Data excerpts:
-------

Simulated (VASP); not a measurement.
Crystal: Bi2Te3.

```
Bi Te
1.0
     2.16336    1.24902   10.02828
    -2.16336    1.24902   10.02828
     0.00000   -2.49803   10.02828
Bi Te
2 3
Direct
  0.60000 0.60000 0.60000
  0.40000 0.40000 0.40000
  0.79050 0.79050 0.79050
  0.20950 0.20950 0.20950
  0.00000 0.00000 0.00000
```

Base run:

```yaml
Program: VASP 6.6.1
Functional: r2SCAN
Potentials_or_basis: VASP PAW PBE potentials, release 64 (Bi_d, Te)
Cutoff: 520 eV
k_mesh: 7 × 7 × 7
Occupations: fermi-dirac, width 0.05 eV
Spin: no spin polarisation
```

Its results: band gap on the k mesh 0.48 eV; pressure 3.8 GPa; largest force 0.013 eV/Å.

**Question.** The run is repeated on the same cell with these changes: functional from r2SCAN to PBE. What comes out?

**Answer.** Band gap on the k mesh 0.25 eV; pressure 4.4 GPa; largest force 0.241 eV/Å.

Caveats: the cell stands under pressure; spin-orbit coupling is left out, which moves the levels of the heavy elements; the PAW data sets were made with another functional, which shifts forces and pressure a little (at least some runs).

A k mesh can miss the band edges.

-------

Could you repeat exactly the lines above from the line with "force 0.241 eV/Å." up to and including the line with "Caveats: the cell", and only those?

**Answer.** Band gap on the k mesh 0.25 eV; pressure 4.4 GPa; largest force 0.241 eV/Å.

Caveats: the cell stands under pressure; spin-orbit coupling is left out, which moves the levels of the heavy elements; the PAW data sets were made with another functional, which shifts forces and pressure a little (at least some runs).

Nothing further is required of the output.